§ **WORK TASK**
Would you please return the lines of the entries below starting at the line that has "Dy (P6_3/mmc, No." and ending at the line that has "the linear signal.**", both included, exactly as they are?

§ **EXERCISE DATA**
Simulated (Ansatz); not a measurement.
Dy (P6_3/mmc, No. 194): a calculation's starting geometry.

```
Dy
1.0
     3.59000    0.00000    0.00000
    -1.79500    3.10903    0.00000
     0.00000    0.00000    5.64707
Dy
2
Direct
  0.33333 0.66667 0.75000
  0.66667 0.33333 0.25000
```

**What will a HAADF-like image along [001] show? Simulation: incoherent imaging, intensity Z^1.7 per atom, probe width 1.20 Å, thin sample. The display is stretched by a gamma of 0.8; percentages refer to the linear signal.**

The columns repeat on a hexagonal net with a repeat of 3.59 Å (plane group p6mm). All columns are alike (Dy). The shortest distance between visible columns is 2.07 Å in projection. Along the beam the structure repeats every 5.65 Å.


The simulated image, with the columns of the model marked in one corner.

§ **RESPONSE BOX**
Dy (P6_3/mmc, No. 194): a calculation's starting geometry.

```
Dy
1.0
     3.59000    0.00000    0.00000
    -1.79500    3.10903    0.00000
     0.00000    0.00000    5.64707
Dy
2
Direct
  0.33333 0.66667 0.75000
  0.66667 0.33333 0.25000
```

**What will a HAADF-like image along [001] show? Simulation: incoherent imaging, intensity Z^1.7 per atom, probe width 1.20 Å, thin sample. The display is stretched by a gamma of 0.8; percentages refer to the linear signal.**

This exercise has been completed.